START Extracted data

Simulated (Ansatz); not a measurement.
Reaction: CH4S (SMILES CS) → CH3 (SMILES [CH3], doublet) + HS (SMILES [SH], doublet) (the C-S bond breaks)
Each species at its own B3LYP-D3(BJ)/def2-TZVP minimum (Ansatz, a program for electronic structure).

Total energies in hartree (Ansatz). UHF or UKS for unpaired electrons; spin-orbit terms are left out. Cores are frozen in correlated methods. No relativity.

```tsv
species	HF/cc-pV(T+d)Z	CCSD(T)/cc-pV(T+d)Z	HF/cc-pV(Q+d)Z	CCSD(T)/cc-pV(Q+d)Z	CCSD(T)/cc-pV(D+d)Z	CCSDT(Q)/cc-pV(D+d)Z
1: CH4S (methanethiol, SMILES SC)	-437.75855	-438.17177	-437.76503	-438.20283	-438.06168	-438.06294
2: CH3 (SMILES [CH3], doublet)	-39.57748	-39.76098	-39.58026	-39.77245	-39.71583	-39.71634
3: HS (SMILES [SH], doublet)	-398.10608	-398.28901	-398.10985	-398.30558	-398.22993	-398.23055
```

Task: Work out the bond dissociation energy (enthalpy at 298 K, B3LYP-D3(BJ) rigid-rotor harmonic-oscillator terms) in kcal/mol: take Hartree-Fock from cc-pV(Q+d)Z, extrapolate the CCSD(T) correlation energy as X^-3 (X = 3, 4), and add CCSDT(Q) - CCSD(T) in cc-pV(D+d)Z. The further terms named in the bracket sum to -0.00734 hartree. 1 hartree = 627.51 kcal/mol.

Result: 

END Extracted data

## Work instruction:
Copy out the whole listing, word for word.

## Result:
Simulated (Ansatz); not a measurement.
Reaction: CH4S (SMILES CS) → CH3 (SMILES [CH3], doublet) + HS (SMILES [SH], doublet) (the C-S bond breaks)
Each species at its own B3LYP-D3(BJ)/def2-TZVP minimum (Ansatz, a program for electronic structure).

Total energies in hartree (Ansatz). UHF or UKS for unpaired electrons; spin-orbit terms are left out. Cores are frozen in correlated methods. No relativity.

```tsv
species	HF/cc-pV(T+d)Z	CCSD(T)/cc-pV(T+d)Z	HF/cc-pV(Q+d)Z	CCSD(T)/cc-pV(Q+d)Z	CCSD(T)/cc-pV(D+d)Z	CCSDT(Q)/cc-pV(D+d)Z
1: CH4S (methanethiol, SMILES SC)	-437.75855	-438.17177	-437.76503	-438.20283	-438.06168	-438.06294
2: CH3 (SMILES [CH3], doublet)	-39.57748	-39.76098	-39.58026	-39.77245	-39.71583	-39.71634
3: HS (SMILES [SH], doublet)	-398.10608	-398.28901	-398.10985	-398.30558	-398.22993	-398.23055
```

Task: Work out the bond dissociation energy (enthalpy at 298 K, B3LYP-D3(BJ) rigid-rotor harmonic-oscillator terms) in kcal/mol: take Hartree-Fock from cc-pV(Q+d)Z, extrapolate the CCSD(T) correlation energy as X^-3 (X = 3, 4), and add CCSDT(Q) - CCSD(T) in cc-pV(D+d)Z. The further terms named in the bracket sum to -0.00734 hartree. 1 hartree = 627.51 kcal/mol.

Result: 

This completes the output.